- [Dataset extract]
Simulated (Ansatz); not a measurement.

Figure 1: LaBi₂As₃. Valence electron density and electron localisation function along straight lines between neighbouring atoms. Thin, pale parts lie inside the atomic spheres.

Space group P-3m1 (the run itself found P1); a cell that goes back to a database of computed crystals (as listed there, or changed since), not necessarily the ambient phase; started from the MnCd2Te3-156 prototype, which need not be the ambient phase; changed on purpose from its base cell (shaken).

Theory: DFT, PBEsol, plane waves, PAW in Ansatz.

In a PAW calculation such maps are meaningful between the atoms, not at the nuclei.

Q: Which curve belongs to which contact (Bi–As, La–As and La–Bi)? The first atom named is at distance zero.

- [Work task] Restate word for word the entries above, starting at the line with "Figure 1: LaBi₂As₃." and ending at the line with "In a PAW calculation", inclusive, and no others.

- [Response box]
Figure 1: LaBi₂As₃. Valence electron density and electron localisation function along straight lines between neighbouring atoms. Thin, pale parts lie inside the atomic spheres.

Space group P-3m1 (the run itself found P1); a cell that goes back to a database of computed crystals (as listed there, or changed since), not necessarily the ambient phase; started from the MnCd2Te3-156 prototype, which need not be the ambient phase; changed on purpose from its base cell (shaken).

Theory: DFT, PBEsol, plane waves, PAW in Ansatz.

In a PAW calculation such maps are meaningful between the atoms, not at the nuclei.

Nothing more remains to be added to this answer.